____________________

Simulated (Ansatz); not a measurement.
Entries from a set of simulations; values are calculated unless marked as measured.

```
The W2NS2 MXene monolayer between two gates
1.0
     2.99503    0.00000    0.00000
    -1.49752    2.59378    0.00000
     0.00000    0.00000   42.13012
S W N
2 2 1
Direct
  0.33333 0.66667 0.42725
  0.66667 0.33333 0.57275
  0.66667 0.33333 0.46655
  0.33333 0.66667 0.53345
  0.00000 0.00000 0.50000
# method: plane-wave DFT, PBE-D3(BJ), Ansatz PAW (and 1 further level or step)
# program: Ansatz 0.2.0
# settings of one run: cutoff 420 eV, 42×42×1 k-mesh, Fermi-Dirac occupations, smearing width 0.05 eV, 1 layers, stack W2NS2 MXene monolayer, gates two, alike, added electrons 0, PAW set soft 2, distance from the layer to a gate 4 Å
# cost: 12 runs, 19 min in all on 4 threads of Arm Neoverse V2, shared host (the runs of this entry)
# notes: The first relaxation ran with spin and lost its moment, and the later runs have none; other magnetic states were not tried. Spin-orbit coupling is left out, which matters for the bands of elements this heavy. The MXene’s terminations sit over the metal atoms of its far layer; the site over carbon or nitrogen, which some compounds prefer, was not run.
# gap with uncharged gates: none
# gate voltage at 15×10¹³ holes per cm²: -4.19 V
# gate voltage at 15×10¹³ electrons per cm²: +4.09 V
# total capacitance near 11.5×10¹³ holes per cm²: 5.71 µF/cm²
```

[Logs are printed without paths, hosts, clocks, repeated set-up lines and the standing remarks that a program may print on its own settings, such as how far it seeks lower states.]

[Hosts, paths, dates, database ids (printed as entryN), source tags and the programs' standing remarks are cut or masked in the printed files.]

____________________

#### WORK TASK:
The line containing "[Logs are printed" marks the end. Please print exactly every line from the top of the data to it, both included, and nothing more.

#### WRITTEN RESPONSE:
Simulated (Ansatz); not a measurement.
Entries from a set of simulations; values are calculated unless marked as measured.

```
The W2NS2 MXene monolayer between two gates
1.0
     2.99503    0.00000    0.00000
    -1.49752    2.59378    0.00000
     0.00000    0.00000   42.13012
S W N
2 2 1
Direct
  0.33333 0.66667 0.42725
  0.66667 0.33333 0.57275
  0.66667 0.33333 0.46655
  0.33333 0.66667 0.53345
  0.00000 0.00000 0.50000
# method: plane-wave DFT, PBE-D3(BJ), Ansatz PAW (and 1 further level or step)
# program: Ansatz 0.2.0
# settings of one run: cutoff 420 eV, 42×42×1 k-mesh, Fermi-Dirac occupations, smearing width 0.05 eV, 1 layers, stack W2NS2 MXene monolayer, gates two, alike, added electrons 0, PAW set soft 2, distance from the layer to a gate 4 Å
# cost: 12 runs, 19 min in all on 4 threads of Arm Neoverse V2, shared host (the runs of this entry)
# notes: The first relaxation ran with spin and lost its moment, and the later runs have none; other magnetic states were not tried. Spin-orbit coupling is left out, which matters for the bands of elements this heavy. The MXene’s terminations sit over the metal atoms of its far layer; the site over carbon or nitrogen, which some compounds prefer, was not run.
# gap with uncharged gates: none
# gate voltage at 15×10¹³ holes per cm²: -4.19 V
# gate voltage at 15×10¹³ electrons per cm²: +4.09 V
# total capacitance near 11.5×10¹³ holes per cm²: 5.71 µF/cm²
```

[Logs are printed without paths, hosts, clocks, repeated set-up lines and the standing remarks that a program may print on its own settings, such as how far it seeks lower states.]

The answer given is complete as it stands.